Task item =>
Would you please transcribe, exactly as written, the lines of the entries below starting at the one that holds "# LaSi2Ir2 (I4/mmm): cell" and ending at the one that holds "### Step 1. Starting point", both included?

++++ Dataset ++++

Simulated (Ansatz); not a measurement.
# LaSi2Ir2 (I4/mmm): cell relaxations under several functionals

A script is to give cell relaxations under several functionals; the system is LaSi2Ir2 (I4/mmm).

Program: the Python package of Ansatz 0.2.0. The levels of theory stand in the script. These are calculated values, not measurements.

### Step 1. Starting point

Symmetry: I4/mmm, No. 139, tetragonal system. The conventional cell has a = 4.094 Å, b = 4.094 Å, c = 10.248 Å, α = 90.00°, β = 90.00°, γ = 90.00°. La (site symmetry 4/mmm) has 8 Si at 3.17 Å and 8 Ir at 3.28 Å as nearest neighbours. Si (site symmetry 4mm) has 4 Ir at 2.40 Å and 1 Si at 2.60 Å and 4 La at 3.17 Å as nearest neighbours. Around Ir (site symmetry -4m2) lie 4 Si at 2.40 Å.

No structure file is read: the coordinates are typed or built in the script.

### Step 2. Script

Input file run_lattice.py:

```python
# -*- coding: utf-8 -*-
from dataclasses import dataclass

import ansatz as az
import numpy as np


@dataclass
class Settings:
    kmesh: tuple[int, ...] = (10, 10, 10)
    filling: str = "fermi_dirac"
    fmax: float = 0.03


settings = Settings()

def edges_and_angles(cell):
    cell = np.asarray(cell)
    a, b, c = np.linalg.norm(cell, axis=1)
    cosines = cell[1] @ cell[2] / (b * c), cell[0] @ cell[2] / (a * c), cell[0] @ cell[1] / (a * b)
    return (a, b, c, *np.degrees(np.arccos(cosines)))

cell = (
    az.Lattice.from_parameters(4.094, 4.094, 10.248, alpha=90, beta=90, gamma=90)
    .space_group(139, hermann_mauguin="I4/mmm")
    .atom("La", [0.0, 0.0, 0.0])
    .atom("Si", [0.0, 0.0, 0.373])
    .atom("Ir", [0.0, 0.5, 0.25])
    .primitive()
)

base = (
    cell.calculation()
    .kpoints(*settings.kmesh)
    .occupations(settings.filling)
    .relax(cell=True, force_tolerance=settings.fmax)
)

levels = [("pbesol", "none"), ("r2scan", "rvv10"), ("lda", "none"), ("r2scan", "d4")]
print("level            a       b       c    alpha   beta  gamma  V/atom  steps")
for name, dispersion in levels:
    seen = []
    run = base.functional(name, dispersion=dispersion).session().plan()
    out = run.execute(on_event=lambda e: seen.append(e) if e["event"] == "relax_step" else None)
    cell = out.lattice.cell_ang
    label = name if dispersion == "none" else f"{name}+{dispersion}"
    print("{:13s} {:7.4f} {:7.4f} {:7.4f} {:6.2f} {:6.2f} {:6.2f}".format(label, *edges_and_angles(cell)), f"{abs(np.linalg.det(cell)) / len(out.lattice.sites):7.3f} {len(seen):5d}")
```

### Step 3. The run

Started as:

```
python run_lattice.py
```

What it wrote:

++++

Exercise response =>
# LaSi2Ir2 (I4/mmm): cell relaxations under several functionals

A script is to give cell relaxations under several functionals; the system is LaSi2Ir2 (I4/mmm).

Program: the Python package of Ansatz 0.2.0. The levels of theory stand in the script. These are calculated values, not measurements.

### Step 1. Starting point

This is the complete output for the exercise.